Requirement
Return only the lines of the listing below that run from the line with "Conditions: 1 MeV" through the line with "0.7625 | 4.05 |", both ends included, exactly as written.

========

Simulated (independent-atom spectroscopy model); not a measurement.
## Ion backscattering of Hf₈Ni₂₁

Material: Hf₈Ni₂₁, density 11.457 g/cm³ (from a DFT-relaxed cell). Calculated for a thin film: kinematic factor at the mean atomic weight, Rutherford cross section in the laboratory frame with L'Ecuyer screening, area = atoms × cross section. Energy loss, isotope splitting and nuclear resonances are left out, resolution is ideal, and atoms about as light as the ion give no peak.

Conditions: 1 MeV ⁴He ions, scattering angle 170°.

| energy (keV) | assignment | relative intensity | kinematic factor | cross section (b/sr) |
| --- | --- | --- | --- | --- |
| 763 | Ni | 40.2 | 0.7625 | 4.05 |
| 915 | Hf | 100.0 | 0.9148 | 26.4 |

========

Response box
Conditions: 1 MeV ⁴He ions, scattering angle 170°.

| energy (keV) | assignment | relative intensity | kinematic factor | cross section (b/sr) |
| --- | --- | --- | --- | --- |
| 763 | Ni | 40.2 | 0.7625 | 4.05 |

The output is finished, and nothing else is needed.